## WORK ITEM
Print the listing once more, exactly as it stands.

## RECORDS SHOWN
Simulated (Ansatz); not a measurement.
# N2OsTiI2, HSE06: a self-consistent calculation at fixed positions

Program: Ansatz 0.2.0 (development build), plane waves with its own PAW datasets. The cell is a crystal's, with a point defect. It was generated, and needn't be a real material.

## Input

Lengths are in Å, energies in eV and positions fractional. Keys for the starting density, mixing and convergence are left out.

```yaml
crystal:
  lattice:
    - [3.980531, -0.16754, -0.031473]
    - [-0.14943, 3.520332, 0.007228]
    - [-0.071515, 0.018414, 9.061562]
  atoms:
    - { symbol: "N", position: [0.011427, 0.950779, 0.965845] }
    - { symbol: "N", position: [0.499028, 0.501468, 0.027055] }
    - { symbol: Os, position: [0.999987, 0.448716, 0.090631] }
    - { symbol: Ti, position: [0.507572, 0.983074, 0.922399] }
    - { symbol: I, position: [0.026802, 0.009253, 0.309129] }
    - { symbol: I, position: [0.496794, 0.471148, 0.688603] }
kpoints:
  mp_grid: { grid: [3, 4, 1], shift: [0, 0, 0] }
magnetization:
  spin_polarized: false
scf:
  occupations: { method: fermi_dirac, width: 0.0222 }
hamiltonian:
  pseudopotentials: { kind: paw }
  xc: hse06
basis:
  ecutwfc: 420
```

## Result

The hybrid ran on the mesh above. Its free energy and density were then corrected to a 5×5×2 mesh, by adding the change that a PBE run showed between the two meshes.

## WRITTEN RESPONSE
Simulated (Ansatz); not a measurement.
# N2OsTiI2, HSE06: a self-consistent calculation at fixed positions

Program: Ansatz 0.2.0 (development build), plane waves with its own PAW datasets. The cell is a crystal's, with a point defect. It was generated, and needn't be a real material.

## Input

Lengths are in Å, energies in eV and positions fractional. Keys for the starting density, mixing and convergence are left out.

```yaml
crystal:
  lattice:
    - [3.980531, -0.16754, -0.031473]
    - [-0.14943, 3.520332, 0.007228]
    - [-0.071515, 0.018414, 9.061562]
  atoms:
    - { symbol: "N", position: [0.011427, 0.950779, 0.965845] }
    - { symbol: "N", position: [0.499028, 0.501468, 0.027055] }
    - { symbol: Os, position: [0.999987, 0.448716, 0.090631] }
    - { symbol: Ti, position: [0.507572, 0.983074, 0.922399] }
    - { symbol: I, position: [0.026802, 0.009253, 0.309129] }
    - { symbol: I, position: [0.496794, 0.471148, 0.688603] }
kpoints:
  mp_grid: { grid: [3, 4, 1], shift: [0, 0, 0] }
magnetization:
  spin_polarized: false
scf:
  occupations: { method: fermi_dirac, width: 0.0222 }
hamiltonian:
  pseudopotentials: { kind: paw }
  xc: hse06
basis:
  ecutwfc: 420
```

## Result

The hybrid ran on the mesh above. Its free energy and density were then corrected to a 5×5×2 mesh, by adding the change that a PBE run showed between the two meshes.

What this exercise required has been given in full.